• [Required action]: Copy, word for word, the lines of the entries below between the one with "- Valence electrons: 194" and the one with "Long-wave Fourier components", inclusive, and leave out everything else.

-------------------------

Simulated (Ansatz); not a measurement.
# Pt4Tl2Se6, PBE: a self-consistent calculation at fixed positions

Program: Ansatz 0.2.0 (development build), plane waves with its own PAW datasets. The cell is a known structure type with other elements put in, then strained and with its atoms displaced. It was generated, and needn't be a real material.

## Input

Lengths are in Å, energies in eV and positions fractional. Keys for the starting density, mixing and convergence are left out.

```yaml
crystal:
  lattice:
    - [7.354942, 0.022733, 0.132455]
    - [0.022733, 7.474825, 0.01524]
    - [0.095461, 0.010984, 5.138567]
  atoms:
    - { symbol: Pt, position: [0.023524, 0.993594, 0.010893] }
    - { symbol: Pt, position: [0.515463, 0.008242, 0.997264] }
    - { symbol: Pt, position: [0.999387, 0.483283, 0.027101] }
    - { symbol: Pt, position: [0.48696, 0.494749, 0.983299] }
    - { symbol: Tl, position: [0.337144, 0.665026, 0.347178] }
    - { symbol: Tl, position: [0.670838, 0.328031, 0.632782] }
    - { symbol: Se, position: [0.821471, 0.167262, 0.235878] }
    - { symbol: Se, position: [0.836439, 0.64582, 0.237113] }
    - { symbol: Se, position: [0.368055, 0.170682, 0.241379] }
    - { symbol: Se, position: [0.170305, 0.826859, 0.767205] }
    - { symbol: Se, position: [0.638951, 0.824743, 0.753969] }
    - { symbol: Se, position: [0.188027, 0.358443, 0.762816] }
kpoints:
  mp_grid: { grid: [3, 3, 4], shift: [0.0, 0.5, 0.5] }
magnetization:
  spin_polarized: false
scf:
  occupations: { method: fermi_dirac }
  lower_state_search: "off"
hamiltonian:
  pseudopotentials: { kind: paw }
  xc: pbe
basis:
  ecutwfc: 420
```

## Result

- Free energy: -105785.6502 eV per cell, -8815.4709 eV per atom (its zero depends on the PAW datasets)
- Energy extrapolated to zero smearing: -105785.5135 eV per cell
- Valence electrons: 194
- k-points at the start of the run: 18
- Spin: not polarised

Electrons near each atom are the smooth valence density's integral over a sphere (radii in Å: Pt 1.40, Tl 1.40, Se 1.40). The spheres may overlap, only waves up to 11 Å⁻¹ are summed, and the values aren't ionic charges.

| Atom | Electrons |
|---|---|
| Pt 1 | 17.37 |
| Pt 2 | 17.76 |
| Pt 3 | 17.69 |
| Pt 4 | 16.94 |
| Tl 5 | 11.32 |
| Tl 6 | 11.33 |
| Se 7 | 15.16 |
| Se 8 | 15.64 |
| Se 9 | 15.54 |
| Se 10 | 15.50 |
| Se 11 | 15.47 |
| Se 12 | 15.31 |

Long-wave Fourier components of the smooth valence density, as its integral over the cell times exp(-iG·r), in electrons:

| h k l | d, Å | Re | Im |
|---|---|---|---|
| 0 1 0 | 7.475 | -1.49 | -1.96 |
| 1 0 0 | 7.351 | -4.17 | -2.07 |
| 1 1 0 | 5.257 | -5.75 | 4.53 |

-------------------------

• [Answer section]:
- Valence electrons: 194
- k-points at the start of the run: 18
- Spin: not polarised

Electrons near each atom are the smooth valence density's integral over a sphere (radii in Å: Pt 1.40, Tl 1.40, Se 1.40). The spheres may overlap, only waves up to 11 Å⁻¹ are summed, and the values aren't ionic charges.

| Atom | Electrons |
|---|---|
| Pt 1 | 17.37 |
| Pt 2 | 17.76 |
| Pt 3 | 17.69 |
| Pt 4 | 16.94 |
| Tl 5 | 11.32 |
| Tl 6 | 11.33 |
| Se 7 | 15.16 |
| Se 8 | 15.64 |
| Se 9 | 15.54 |
| Se 10 | 15.50 |
| Se 11 | 15.47 |
| Se 12 | 15.31 |

Long-wave Fourier components of the smooth valence density, as its integral over the cell times exp(-iG·r), in electrons:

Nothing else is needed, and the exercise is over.